Supplied entries: Begin

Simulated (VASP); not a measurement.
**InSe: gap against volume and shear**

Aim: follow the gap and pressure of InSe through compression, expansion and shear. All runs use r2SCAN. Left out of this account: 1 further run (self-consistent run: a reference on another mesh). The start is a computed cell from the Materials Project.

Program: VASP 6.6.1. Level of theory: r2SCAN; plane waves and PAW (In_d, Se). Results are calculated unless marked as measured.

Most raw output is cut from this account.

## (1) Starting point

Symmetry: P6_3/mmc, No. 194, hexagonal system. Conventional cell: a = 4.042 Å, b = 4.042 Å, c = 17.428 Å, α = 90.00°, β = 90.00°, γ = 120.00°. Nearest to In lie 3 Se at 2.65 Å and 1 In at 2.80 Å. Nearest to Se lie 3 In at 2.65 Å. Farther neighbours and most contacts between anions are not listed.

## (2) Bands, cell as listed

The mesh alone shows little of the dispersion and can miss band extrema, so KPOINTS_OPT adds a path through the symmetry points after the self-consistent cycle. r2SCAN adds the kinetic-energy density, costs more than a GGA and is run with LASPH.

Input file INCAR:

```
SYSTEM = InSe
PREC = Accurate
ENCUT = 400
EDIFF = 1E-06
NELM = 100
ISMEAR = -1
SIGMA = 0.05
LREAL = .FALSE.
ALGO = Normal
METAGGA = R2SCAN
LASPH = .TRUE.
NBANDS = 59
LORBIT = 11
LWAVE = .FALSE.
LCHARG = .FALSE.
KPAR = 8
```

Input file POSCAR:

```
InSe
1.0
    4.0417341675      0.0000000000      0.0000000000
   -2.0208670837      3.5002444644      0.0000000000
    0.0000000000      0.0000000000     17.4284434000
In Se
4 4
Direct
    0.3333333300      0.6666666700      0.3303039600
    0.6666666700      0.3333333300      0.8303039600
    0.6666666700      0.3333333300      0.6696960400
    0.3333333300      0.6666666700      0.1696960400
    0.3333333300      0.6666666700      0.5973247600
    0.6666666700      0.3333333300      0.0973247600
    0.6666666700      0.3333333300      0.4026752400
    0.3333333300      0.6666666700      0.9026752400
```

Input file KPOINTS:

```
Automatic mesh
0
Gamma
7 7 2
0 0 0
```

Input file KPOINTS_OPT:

Supplied entries: End

**Work request:** The stretch of entries above that starts with the line containing "Aim: follow the" and goes on through the line containing "## (2) Bands, cell as listed" is to be transcribed exactly, and no other line is to be transcribed.

**Response area:**
Aim: follow the gap and pressure of InSe through compression, expansion and shear. All runs use r2SCAN. Left out of this account: 1 further run (self-consistent run: a reference on another mesh). The start is a computed cell from the Materials Project.

Program: VASP 6.6.1. Level of theory: r2SCAN; plane waves and PAW (In_d, Se). Results are calculated unless marked as measured.

Most raw output is cut from this account.

## (1) Starting point

Symmetry: P6_3/mmc, No. 194, hexagonal system. Conventional cell: a = 4.042 Å, b = 4.042 Å, c = 17.428 Å, α = 90.00°, β = 90.00°, γ = 120.00°. Nearest to In lie 3 Se at 2.65 Å and 1 In at 2.80 Å. Nearest to Se lie 3 In at 2.65 Å. Farther neighbours and most contacts between anions are not listed.

## (2) Bands, cell as listed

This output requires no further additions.